*** Opening of DATASET RECORDS ***
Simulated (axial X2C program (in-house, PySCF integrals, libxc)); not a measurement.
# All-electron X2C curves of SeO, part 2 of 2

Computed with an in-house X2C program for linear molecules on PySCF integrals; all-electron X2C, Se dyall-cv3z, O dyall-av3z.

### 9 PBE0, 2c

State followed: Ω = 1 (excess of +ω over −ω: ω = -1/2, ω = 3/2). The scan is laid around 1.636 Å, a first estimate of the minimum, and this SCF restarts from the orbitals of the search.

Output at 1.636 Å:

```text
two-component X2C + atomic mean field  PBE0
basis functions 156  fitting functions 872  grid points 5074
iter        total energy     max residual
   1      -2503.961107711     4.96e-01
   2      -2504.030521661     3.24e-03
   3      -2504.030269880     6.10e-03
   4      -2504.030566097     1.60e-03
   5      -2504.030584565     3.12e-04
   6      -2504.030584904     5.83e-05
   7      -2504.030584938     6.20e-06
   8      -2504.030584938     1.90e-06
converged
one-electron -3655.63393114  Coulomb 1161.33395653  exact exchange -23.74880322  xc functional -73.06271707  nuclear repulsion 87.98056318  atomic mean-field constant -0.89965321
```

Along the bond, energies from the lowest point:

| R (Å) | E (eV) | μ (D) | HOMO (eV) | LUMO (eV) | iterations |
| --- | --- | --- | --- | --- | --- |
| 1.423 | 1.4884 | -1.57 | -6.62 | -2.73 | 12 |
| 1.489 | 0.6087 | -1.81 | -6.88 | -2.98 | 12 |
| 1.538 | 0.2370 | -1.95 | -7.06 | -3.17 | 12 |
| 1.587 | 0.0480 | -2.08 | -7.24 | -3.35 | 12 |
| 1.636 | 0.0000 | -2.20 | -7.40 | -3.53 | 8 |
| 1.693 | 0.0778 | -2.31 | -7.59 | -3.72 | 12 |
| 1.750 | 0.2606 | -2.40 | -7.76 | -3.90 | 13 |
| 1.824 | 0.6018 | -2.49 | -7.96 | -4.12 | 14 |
*** Close of DATASET RECORDS ***

_ACTIVITY_.
Take the entries above and return only the lines from the one with "(eV) | iterations |" to the one with "-3.90 | 13 |", both included, unchanged.

_WRITTEN ANSWER_.
| R (Å) | E (eV) | μ (D) | HOMO (eV) | LUMO (eV) | iterations |
| --- | --- | --- | --- | --- | --- |
| 1.423 | 1.4884 | -1.57 | -6.62 | -2.73 | 12 |
| 1.489 | 0.6087 | -1.81 | -6.88 | -2.98 | 12 |
| 1.538 | 0.2370 | -1.95 | -7.06 | -3.17 | 12 |
| 1.587 | 0.0480 | -2.08 | -7.24 | -3.35 | 12 |
| 1.636 | 0.0000 | -2.20 | -7.40 | -3.53 | 8 |
| 1.693 | 0.0778 | -2.31 | -7.59 | -3.72 | 12 |
| 1.750 | 0.2606 | -2.40 | -7.76 | -3.90 | 13 |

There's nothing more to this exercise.